★ ★ ★ ★ ★

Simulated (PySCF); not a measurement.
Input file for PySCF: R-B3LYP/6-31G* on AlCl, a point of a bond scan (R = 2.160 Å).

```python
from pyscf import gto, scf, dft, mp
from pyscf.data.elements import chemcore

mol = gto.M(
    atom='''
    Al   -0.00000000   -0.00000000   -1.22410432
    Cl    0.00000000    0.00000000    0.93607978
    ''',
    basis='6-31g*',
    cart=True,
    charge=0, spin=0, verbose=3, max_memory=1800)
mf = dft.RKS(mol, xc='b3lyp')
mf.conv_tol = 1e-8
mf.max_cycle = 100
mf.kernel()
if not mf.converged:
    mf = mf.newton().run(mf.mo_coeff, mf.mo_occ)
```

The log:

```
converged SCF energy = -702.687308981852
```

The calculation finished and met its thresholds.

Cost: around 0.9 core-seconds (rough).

★ ★ ★ ★ ★

§ ASSIGNED TASK: Return the material exactly as it was provided.

§ WRITTEN SOLUTION:
Simulated (PySCF); not a measurement.
Input file for PySCF: R-B3LYP/6-31G* on AlCl, a point of a bond scan (R = 2.160 Å).

```python
from pyscf import gto, scf, dft, mp
from pyscf.data.elements import chemcore

mol = gto.M(
    atom='''
    Al   -0.00000000   -0.00000000   -1.22410432
    Cl    0.00000000    0.00000000    0.93607978
    ''',
    basis='6-31g*',
    cart=True,
    charge=0, spin=0, verbose=3, max_memory=1800)
mf = dft.RKS(mol, xc='b3lyp')
mf.conv_tol = 1e-8
mf.max_cycle = 100
mf.kernel()
if not mf.converged:
    mf = mf.newton().run(mf.mo_coeff, mf.mo_occ)
```

The log:

```
converged SCF energy = -702.687308981852
```

The calculation finished and met its thresholds.

Cost: around 0.9 core-seconds (rough).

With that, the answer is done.